■ Work task ■
Write out, word for word, the first line of the data below and every line after it through the one containing "CHF₃ on several".

■ Provided data ■
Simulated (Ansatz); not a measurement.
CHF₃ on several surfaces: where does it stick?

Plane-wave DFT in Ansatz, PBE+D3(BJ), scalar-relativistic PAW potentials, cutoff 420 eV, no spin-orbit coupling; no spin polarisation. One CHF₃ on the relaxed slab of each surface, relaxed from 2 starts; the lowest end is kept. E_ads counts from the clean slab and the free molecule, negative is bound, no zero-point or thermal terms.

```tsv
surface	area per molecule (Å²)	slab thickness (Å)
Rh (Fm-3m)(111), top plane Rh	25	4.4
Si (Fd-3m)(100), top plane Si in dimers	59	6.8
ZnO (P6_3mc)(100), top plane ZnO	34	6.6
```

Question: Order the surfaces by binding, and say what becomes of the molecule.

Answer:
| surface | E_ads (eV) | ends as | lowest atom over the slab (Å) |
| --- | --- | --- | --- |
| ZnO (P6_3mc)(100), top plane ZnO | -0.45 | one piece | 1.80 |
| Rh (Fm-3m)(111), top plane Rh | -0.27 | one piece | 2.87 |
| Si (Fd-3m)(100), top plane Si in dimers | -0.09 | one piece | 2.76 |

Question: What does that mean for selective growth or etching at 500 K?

■ Written answer ■
Simulated (Ansatz); not a measurement.
CHF₃ on several surfaces: where does it stick?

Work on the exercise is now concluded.